**RAW DATA:**
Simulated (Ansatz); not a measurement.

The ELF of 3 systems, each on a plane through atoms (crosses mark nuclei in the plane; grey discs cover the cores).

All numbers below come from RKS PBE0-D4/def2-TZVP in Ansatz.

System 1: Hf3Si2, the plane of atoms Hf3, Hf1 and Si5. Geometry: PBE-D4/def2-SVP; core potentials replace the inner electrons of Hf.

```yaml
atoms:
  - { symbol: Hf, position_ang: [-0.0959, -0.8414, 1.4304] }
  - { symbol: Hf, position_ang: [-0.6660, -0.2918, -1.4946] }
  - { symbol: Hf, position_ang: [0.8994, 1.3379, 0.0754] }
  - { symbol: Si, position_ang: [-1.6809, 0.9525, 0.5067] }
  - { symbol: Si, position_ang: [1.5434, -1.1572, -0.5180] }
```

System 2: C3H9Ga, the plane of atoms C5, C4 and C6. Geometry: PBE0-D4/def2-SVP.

**ACTIVITY:** What you return should match the listing above exactly.

**TASK RESPONSE:**
Simulated (Ansatz); not a measurement.

The ELF of 3 systems, each on a plane through atoms (crosses mark nuclei in the plane; grey discs cover the cores).

All numbers below come from RKS PBE0-D4/def2-TZVP in Ansatz.

System 1: Hf3Si2, the plane of atoms Hf3, Hf1 and Si5. Geometry: PBE-D4/def2-SVP; core potentials replace the inner electrons of Hf.

```yaml
atoms:
  - { symbol: Hf, position_ang: [-0.0959, -0.8414, 1.4304] }
  - { symbol: Hf, position_ang: [-0.6660, -0.2918, -1.4946] }
  - { symbol: Hf, position_ang: [0.8994, 1.3379, 0.0754] }
  - { symbol: Si, position_ang: [-1.6809, 0.9525, 0.5067] }
  - { symbol: Si, position_ang: [1.5434, -1.1572, -0.5180] }
```

System 2: C3H9Ga, the plane of atoms C5, C4 and C6. Geometry: PBE0-D4/def2-SVP.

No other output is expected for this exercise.